▸ Task item
After repeating the line containing "xtb, Ansatz and PySCF; isolated molecules.", stop; until then, repeat each line of the listing below exactly, starting with the first.

▸ Data listing
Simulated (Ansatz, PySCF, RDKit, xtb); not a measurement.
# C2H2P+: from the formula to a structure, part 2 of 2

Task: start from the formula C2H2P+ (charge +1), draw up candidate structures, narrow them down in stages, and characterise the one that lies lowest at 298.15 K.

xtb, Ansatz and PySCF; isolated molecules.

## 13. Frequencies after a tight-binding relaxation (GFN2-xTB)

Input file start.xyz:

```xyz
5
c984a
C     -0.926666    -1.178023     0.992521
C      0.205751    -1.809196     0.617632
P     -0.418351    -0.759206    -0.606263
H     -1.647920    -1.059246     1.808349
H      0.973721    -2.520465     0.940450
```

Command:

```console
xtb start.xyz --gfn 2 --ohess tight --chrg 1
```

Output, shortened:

▸ Response box
Simulated (Ansatz, PySCF, RDKit, xtb); not a measurement.
# C2H2P+: from the formula to a structure, part 2 of 2

Task: start from the formula C2H2P+ (charge +1), draw up candidate structures, narrow them down in stages, and characterise the one that lies lowest at 298.15 K.

xtb, Ansatz and PySCF; isolated molecules.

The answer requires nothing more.